Up to and including the line that contains "-15.1 | -6.55 |", write out each line of the material from its first line, exactly.

__Data under study__
[Start of section]
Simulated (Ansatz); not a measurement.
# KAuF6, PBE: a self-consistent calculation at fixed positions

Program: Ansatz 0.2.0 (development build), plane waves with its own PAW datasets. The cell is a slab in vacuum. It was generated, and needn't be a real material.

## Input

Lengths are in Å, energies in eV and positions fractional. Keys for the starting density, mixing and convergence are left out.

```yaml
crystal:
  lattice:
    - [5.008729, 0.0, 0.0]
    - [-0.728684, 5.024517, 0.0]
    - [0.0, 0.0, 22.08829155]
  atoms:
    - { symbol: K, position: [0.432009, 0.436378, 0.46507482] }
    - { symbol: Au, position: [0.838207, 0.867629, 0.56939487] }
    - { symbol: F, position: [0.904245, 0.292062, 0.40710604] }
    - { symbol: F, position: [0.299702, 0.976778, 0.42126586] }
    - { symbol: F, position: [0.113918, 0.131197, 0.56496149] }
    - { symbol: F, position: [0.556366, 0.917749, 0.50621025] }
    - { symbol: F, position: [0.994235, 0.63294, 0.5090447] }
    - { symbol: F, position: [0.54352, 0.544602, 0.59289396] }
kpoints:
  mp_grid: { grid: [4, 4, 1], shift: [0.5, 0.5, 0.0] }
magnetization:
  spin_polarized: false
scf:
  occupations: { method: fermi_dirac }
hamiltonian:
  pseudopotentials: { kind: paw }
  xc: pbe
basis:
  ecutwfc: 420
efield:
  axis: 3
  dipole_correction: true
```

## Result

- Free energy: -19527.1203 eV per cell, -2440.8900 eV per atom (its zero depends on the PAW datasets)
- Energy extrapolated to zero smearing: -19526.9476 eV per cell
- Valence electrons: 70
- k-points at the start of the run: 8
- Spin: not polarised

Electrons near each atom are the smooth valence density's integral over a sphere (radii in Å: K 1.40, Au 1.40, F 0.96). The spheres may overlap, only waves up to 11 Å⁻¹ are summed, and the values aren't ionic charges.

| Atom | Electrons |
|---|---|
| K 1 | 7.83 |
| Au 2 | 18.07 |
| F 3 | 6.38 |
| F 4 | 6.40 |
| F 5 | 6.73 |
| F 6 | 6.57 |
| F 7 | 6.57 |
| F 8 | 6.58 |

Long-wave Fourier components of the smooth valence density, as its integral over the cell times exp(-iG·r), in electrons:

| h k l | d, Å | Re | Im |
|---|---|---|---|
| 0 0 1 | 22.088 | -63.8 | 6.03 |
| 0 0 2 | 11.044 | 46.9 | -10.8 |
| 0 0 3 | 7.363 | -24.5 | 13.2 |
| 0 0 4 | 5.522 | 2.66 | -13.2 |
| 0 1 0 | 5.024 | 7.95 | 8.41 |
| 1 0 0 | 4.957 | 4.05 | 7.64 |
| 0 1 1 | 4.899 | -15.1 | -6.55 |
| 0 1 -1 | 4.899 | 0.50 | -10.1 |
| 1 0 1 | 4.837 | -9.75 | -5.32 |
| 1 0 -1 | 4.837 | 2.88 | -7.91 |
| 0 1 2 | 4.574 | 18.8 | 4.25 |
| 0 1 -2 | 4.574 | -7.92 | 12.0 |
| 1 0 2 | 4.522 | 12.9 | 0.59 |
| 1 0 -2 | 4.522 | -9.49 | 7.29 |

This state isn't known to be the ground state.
[End of section]

__Answer space__
Simulated (Ansatz); not a measurement.
# KAuF6, PBE: a self-consistent calculation at fixed positions

Program: Ansatz 0.2.0 (development build), plane waves with its own PAW datasets. The cell is a slab in vacuum. It was generated, and needn't be a real material.

## Input

Lengths are in Å, energies in eV and positions fractional. Keys for the starting density, mixing and convergence are left out.

```yaml
crystal:
  lattice:
    - [5.008729, 0.0, 0.0]
    - [-0.728684, 5.024517, 0.0]
    - [0.0, 0.0, 22.08829155]
  atoms:
    - { symbol: K, position: [0.432009, 0.436378, 0.46507482] }
    - { symbol: Au, position: [0.838207, 0.867629, 0.56939487] }
    - { symbol: F, position: [0.904245, 0.292062, 0.40710604] }
    - { symbol: F, position: [0.299702, 0.976778, 0.42126586] }
    - { symbol: F, position: [0.113918, 0.131197, 0.56496149] }
    - { symbol: F, position: [0.556366, 0.917749, 0.50621025] }
    - { symbol: F, position: [0.994235, 0.63294, 0.5090447] }
    - { symbol: F, position: [0.54352, 0.544602, 0.59289396] }
kpoints:
  mp_grid: { grid: [4, 4, 1], shift: [0.5, 0.5, 0.0] }
magnetization:
  spin_polarized: false
scf:
  occupations: { method: fermi_dirac }
hamiltonian:
  pseudopotentials: { kind: paw }
  xc: pbe
basis:
  ecutwfc: 420
efield:
  axis: 3
  dipole_correction: true
```

## Result

- Free energy: -19527.1203 eV per cell, -2440.8900 eV per atom (its zero depends on the PAW datasets)
- Energy extrapolated to zero smearing: -19526.9476 eV per cell
- Valence electrons: 70
- k-points at the start of the run: 8
- Spin: not polarised

Electrons near each atom are the smooth valence density's integral over a sphere (radii in Å: K 1.40, Au 1.40, F 0.96). The spheres may overlap, only waves up to 11 Å⁻¹ are summed, and the values aren't ionic charges.

| Atom | Electrons |
|---|---|
| K 1 | 7.83 |
| Au 2 | 18.07 |
| F 3 | 6.38 |
| F 4 | 6.40 |
| F 5 | 6.73 |
| F 6 | 6.57 |
| F 7 | 6.57 |
| F 8 | 6.58 |

Long-wave Fourier components of the smooth valence density, as its integral over the cell times exp(-iG·r), in electrons:

| h k l | d, Å | Re | Im |
|---|---|---|---|
| 0 0 1 | 22.088 | -63.8 | 6.03 |
| 0 0 2 | 11.044 | 46.9 | -10.8 |
| 0 0 3 | 7.363 | -24.5 | 13.2 |
| 0 0 4 | 5.522 | 2.66 | -13.2 |
| 0 1 0 | 5.024 | 7.95 | 8.41 |
| 1 0 0 | 4.957 | 4.05 | 7.64 |
| 0 1 1 | 4.899 | -15.1 | -6.55 |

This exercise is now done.